### ASSIGNMENT
Output the material exactly, with every line intact.

### MATERIAL PROVIDED
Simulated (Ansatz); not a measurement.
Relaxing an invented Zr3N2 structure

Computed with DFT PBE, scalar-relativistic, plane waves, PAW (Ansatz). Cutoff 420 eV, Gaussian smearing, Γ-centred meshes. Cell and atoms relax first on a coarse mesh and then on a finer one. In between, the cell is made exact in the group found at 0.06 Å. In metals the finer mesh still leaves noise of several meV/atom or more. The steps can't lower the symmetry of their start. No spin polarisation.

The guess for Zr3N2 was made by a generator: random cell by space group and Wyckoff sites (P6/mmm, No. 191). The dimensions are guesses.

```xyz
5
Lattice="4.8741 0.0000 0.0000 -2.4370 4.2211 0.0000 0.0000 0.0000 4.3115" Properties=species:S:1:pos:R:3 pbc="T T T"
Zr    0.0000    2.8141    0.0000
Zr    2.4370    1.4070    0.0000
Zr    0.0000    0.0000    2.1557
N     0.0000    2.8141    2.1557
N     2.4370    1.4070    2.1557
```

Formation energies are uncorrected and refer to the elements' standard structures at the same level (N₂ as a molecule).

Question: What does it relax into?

### WRITTEN ANSWER
Simulated (Ansatz); not a measurement.
Relaxing an invented Zr3N2 structure

Computed with DFT PBE, scalar-relativistic, plane waves, PAW (Ansatz). Cutoff 420 eV, Gaussian smearing, Γ-centred meshes. Cell and atoms relax first on a coarse mesh and then on a finer one. In between, the cell is made exact in the group found at 0.06 Å. In metals the finer mesh still leaves noise of several meV/atom or more. The steps can't lower the symmetry of their start. No spin polarisation.

The guess for Zr3N2 was made by a generator: random cell by space group and Wyckoff sites (P6/mmm, No. 191). The dimensions are guesses.

```xyz
5
Lattice="4.8741 0.0000 0.0000 -2.4370 4.2211 0.0000 0.0000 0.0000 4.3115" Properties=species:S:1:pos:R:3 pbc="T T T"
Zr    0.0000    2.8141    0.0000
Zr    2.4370    1.4070    0.0000
Zr    0.0000    0.0000    2.1557
N     0.0000    2.8141    2.1557
N     2.4370    1.4070    2.1557
```

Formation energies are uncorrected and refer to the elements' standard structures at the same level (N₂ as a molecule).

Question: What does it relax into?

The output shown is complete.